......
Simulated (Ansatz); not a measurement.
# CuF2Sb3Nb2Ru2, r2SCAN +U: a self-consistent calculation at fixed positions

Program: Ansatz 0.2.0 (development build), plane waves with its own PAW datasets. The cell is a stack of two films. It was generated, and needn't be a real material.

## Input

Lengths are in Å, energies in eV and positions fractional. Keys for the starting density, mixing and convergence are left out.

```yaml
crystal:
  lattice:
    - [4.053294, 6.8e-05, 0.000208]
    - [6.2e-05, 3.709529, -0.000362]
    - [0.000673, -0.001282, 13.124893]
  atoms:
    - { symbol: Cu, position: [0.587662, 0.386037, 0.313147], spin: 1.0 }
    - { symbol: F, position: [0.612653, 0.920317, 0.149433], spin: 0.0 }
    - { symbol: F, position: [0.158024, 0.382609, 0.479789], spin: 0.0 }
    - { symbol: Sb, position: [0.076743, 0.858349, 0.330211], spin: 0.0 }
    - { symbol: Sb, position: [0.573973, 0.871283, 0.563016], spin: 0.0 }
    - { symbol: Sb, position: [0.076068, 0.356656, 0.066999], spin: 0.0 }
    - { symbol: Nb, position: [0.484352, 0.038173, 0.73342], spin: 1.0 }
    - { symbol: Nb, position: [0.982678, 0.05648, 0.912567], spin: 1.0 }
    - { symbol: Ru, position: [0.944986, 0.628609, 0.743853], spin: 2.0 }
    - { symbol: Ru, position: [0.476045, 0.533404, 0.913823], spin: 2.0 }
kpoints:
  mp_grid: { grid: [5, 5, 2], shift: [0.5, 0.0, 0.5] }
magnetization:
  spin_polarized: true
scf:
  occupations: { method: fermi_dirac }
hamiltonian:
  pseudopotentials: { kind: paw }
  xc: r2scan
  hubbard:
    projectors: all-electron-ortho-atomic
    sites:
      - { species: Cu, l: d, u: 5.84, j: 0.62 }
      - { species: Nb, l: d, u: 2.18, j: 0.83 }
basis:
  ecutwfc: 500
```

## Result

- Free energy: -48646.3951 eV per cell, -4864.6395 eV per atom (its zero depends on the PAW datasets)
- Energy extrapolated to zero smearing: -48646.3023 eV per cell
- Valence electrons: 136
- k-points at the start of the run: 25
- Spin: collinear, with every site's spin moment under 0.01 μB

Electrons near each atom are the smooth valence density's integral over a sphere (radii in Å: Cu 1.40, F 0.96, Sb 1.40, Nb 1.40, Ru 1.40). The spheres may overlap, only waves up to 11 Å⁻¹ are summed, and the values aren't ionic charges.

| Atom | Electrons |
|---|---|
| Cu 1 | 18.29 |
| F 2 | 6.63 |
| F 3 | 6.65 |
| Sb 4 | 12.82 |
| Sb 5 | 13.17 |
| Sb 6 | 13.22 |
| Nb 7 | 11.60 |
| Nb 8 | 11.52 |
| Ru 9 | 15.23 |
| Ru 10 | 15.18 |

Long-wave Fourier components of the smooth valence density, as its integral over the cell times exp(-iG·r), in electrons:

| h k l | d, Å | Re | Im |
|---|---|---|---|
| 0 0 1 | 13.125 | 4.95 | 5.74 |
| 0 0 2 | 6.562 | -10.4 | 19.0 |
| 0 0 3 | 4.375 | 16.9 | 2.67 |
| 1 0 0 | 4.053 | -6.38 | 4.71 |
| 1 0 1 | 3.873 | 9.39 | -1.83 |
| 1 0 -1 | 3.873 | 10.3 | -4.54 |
......

◆ Work request
Restate the listing exactly, starting at its first line and ending at the line where "- Spin: collinear, with" occurs; include both and no other lines.

◆ Written solution
Simulated (Ansatz); not a measurement.
# CuF2Sb3Nb2Ru2, r2SCAN +U: a self-consistent calculation at fixed positions

Program: Ansatz 0.2.0 (development build), plane waves with its own PAW datasets. The cell is a stack of two films. It was generated, and needn't be a real material.

## Input

Lengths are in Å, energies in eV and positions fractional. Keys for the starting density, mixing and convergence are left out.

```yaml
crystal:
  lattice:
    - [4.053294, 6.8e-05, 0.000208]
    - [6.2e-05, 3.709529, -0.000362]
    - [0.000673, -0.001282, 13.124893]
  atoms:
    - { symbol: Cu, position: [0.587662, 0.386037, 0.313147], spin: 1.0 }
    - { symbol: F, position: [0.612653, 0.920317, 0.149433], spin: 0.0 }
    - { symbol: F, position: [0.158024, 0.382609, 0.479789], spin: 0.0 }
    - { symbol: Sb, position: [0.076743, 0.858349, 0.330211], spin: 0.0 }
    - { symbol: Sb, position: [0.573973, 0.871283, 0.563016], spin: 0.0 }
    - { symbol: Sb, position: [0.076068, 0.356656, 0.066999], spin: 0.0 }
    - { symbol: Nb, position: [0.484352, 0.038173, 0.73342], spin: 1.0 }
    - { symbol: Nb, position: [0.982678, 0.05648, 0.912567], spin: 1.0 }
    - { symbol: Ru, position: [0.944986, 0.628609, 0.743853], spin: 2.0 }
    - { symbol: Ru, position: [0.476045, 0.533404, 0.913823], spin: 2.0 }
kpoints:
  mp_grid: { grid: [5, 5, 2], shift: [0.5, 0.0, 0.5] }
magnetization:
  spin_polarized: true
scf:
  occupations: { method: fermi_dirac }
hamiltonian:
  pseudopotentials: { kind: paw }
  xc: r2scan
  hubbard:
    projectors: all-electron-ortho-atomic
    sites:
      - { species: Cu, l: d, u: 5.84, j: 0.62 }
      - { species: Nb, l: d, u: 2.18, j: 0.83 }
basis:
  ecutwfc: 500
```

## Result

- Free energy: -48646.3951 eV per cell, -4864.6395 eV per atom (its zero depends on the PAW datasets)
- Energy extrapolated to zero smearing: -48646.3023 eV per cell
- Valence electrons: 136
- k-points at the start of the run: 25
- Spin: collinear, with every site's spin moment under 0.01 μB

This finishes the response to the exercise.